========
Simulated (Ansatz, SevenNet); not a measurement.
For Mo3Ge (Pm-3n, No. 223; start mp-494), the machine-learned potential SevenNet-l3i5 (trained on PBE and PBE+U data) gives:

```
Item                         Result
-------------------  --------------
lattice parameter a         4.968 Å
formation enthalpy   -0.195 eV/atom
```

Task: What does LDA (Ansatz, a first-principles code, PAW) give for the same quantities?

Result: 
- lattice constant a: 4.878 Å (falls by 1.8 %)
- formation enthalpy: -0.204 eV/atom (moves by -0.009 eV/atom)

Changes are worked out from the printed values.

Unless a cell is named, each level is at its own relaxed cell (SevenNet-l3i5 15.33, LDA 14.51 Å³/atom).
========

Exercise: Once more and in full, please write out the listing above exactly.

Written solution:
Simulated (Ansatz, SevenNet); not a measurement.
For Mo3Ge (Pm-3n, No. 223; start mp-494), the machine-learned potential SevenNet-l3i5 (trained on PBE and PBE+U data) gives:

```
Item                         Result
-------------------  --------------
lattice parameter a         4.968 Å
formation enthalpy   -0.195 eV/atom
```

Task: What does LDA (Ansatz, a first-principles code, PAW) give for the same quantities?

Result: 
- lattice constant a: 4.878 Å (falls by 1.8 %)
- formation enthalpy: -0.204 eV/atom (moves by -0.009 eV/atom)

Changes are worked out from the printed values.

Unless a cell is named, each level is at its own relaxed cell (SevenNet-l3i5 15.33, LDA 14.51 Å³/atom).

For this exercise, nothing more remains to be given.